○ ○ ○ ○ ○ ○ ○

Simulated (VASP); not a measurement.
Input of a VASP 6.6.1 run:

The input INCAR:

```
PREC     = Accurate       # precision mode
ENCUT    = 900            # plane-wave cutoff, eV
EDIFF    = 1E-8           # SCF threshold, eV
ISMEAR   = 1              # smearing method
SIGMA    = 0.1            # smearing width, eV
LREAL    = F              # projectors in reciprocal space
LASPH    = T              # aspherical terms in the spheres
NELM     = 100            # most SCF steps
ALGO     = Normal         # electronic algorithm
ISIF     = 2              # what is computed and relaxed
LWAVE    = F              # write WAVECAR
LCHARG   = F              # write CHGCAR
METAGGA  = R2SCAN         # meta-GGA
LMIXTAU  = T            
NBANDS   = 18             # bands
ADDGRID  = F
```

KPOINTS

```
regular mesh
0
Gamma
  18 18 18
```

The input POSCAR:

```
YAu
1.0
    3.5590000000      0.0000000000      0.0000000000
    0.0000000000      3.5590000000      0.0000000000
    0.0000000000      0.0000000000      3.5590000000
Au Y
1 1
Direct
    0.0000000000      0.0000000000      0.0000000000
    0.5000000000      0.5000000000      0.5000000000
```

○ ○ ○ ○ ○ ○ ○

REQUIRED ACTION: Your answer should consist of the material above, written out word for word.

TASK SOLUTION:
Simulated (VASP); not a measurement.
Input of a VASP 6.6.1 run:

The input INCAR:

```
PREC     = Accurate       # precision mode
ENCUT    = 900            # plane-wave cutoff, eV
EDIFF    = 1E-8           # SCF threshold, eV
ISMEAR   = 1              # smearing method
SIGMA    = 0.1            # smearing width, eV
LREAL    = F              # projectors in reciprocal space
LASPH    = T              # aspherical terms in the spheres
NELM     = 100            # most SCF steps
ALGO     = Normal         # electronic algorithm
ISIF     = 2              # what is computed and relaxed
LWAVE    = F              # write WAVECAR
LCHARG   = F              # write CHGCAR
METAGGA  = R2SCAN         # meta-GGA
LMIXTAU  = T            
NBANDS   = 18             # bands
ADDGRID  = F
```

KPOINTS

```
regular mesh
0
Gamma
  18 18 18
```

The input POSCAR:

```
YAu
1.0
    3.5590000000      0.0000000000      0.0000000000
    0.0000000000      3.5590000000      0.0000000000
    0.0000000000      0.0000000000      3.5590000000
Au Y
1 1
Direct
    0.0000000000      0.0000000000      0.0000000000
    0.5000000000      0.5000000000      0.5000000000
```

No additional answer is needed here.